* Data:
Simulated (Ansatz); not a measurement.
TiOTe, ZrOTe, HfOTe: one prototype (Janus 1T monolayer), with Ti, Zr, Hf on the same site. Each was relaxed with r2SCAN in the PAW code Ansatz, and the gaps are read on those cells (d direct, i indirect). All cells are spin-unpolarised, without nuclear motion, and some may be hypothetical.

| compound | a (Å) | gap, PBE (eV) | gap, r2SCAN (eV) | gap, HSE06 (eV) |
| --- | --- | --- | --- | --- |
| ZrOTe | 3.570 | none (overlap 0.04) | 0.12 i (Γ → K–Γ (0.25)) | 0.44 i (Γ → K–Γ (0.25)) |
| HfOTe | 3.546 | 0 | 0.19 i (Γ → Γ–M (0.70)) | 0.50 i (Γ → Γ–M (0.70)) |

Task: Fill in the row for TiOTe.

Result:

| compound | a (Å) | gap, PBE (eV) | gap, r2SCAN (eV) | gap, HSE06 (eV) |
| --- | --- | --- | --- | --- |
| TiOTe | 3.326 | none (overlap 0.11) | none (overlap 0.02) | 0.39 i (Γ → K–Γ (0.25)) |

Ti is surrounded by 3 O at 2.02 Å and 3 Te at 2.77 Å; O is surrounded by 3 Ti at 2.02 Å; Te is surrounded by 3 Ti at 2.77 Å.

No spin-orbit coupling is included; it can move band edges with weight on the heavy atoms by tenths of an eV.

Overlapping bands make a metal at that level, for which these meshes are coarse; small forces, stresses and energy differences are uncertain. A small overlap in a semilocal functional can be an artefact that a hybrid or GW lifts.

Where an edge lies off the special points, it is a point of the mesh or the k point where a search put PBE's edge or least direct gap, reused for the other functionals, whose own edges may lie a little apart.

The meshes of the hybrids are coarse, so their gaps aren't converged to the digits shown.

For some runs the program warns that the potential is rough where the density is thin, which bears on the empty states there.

* Task item: What do the lines above say from the one containing "0.44 i (Γ → K–Γ (0.25)) |" down to the one containing "The meshes of"? Return them exactly, both end lines included, and only them.

* Written answer:
| ZrOTe | 3.570 | none (overlap 0.04) | 0.12 i (Γ → K–Γ (0.25)) | 0.44 i (Γ → K–Γ (0.25)) |
| HfOTe | 3.546 | 0 | 0.19 i (Γ → Γ–M (0.70)) | 0.50 i (Γ → Γ–M (0.70)) |

Task: Fill in the row for TiOTe.

Result:

| compound | a (Å) | gap, PBE (eV) | gap, r2SCAN (eV) | gap, HSE06 (eV) |
| --- | --- | --- | --- | --- |
| TiOTe | 3.326 | none (overlap 0.11) | none (overlap 0.02) | 0.39 i (Γ → K–Γ (0.25)) |

Ti is surrounded by 3 O at 2.02 Å and 3 Te at 2.77 Å; O is surrounded by 3 Ti at 2.02 Å; Te is surrounded by 3 Ti at 2.77 Å.

No spin-orbit coupling is included; it can move band edges with weight on the heavy atoms by tenths of an eV.

Overlapping bands make a metal at that level, for which these meshes are coarse; small forces, stresses and energy differences are uncertain. A small overlap in a semilocal functional can be an artefact that a hybrid or GW lifts.

Where an edge lies off the special points, it is a point of the mesh or the k point where a search put PBE's edge or least direct gap, reused for the other functionals, whose own edges may lie a little apart.

The meshes of the hybrids are coarse, so their gaps aren't converged to the digits shown.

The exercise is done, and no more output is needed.